▼
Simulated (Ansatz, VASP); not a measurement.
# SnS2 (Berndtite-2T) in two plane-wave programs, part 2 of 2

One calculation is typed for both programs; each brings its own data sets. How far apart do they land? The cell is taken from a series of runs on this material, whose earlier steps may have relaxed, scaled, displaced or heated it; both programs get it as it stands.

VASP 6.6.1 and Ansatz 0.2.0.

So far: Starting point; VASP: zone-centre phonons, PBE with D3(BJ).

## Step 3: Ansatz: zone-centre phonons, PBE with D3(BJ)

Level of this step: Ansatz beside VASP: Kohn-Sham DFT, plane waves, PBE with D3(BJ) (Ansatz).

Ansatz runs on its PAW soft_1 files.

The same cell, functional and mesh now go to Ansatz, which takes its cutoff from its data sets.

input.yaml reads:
▲

ASSIGNMENT: The response should reproduce every entry above exactly.

RESPONSE AREA:
Simulated (Ansatz, VASP); not a measurement.
# SnS2 (Berndtite-2T) in two plane-wave programs, part 2 of 2

One calculation is typed for both programs; each brings its own data sets. How far apart do they land? The cell is taken from a series of runs on this material, whose earlier steps may have relaxed, scaled, displaced or heated it; both programs get it as it stands.

VASP 6.6.1 and Ansatz 0.2.0.

So far: Starting point; VASP: zone-centre phonons, PBE with D3(BJ).

## Step 3: Ansatz: zone-centre phonons, PBE with D3(BJ)

Level of this step: Ansatz beside VASP: Kohn-Sham DFT, plane waves, PBE with D3(BJ) (Ansatz).

Ansatz runs on its PAW soft_1 files.

The same cell, functional and mesh now go to Ansatz, which takes its cutoff from its data sets.

input.yaml reads:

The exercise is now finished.